_Work item_
The records below are to be transcribed word for word.

_Available data_
..........

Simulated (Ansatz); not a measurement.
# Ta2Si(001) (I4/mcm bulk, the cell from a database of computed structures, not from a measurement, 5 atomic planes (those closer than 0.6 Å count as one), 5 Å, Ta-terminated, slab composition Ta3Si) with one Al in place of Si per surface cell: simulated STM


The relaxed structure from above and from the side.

..........

_Written solution_
Simulated (Ansatz); not a measurement.
# Ta2Si(001) (I4/mcm bulk, the cell from a database of computed structures, not from a measurement, 5 atomic planes (those closer than 0.6 Å count as one), 5 Å, Ta-terminated, slab composition Ta3Si) with one Al in place of Si per surface cell: simulated STM


The relaxed structure from above and from the side.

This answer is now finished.